* **Provided data**:
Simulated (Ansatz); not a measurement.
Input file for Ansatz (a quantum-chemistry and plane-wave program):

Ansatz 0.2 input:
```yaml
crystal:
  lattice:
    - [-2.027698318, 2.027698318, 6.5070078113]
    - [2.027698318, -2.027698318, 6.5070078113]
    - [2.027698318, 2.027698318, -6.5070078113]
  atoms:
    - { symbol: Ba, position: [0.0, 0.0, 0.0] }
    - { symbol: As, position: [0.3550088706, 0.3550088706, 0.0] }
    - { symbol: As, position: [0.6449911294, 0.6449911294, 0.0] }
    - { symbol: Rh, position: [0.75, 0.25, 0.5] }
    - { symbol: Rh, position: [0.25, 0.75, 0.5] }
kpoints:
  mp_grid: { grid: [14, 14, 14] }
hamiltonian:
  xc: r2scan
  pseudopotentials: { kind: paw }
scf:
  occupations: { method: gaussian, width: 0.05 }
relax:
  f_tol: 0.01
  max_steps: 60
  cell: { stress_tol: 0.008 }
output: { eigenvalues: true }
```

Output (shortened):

* **Work item**: The response should consist of every record above, reproduced exactly.

* **Response area**:
Simulated (Ansatz); not a measurement.
Input file for Ansatz (a quantum-chemistry and plane-wave program):

Ansatz 0.2 input:
```yaml
crystal:
  lattice:
    - [-2.027698318, 2.027698318, 6.5070078113]
    - [2.027698318, -2.027698318, 6.5070078113]
    - [2.027698318, 2.027698318, -6.5070078113]
  atoms:
    - { symbol: Ba, position: [0.0, 0.0, 0.0] }
    - { symbol: As, position: [0.3550088706, 0.3550088706, 0.0] }
    - { symbol: As, position: [0.6449911294, 0.6449911294, 0.0] }
    - { symbol: Rh, position: [0.75, 0.25, 0.5] }
    - { symbol: Rh, position: [0.25, 0.75, 0.5] }
kpoints:
  mp_grid: { grid: [14, 14, 14] }
hamiltonian:
  xc: r2scan
  pseudopotentials: { kind: paw }
scf:
  occupations: { method: gaussian, width: 0.05 }
relax:
  f_tol: 0.01
  max_steps: 60
  cell: { stress_tol: 0.008 }
output: { eigenvalues: true }
```

Output (shortened):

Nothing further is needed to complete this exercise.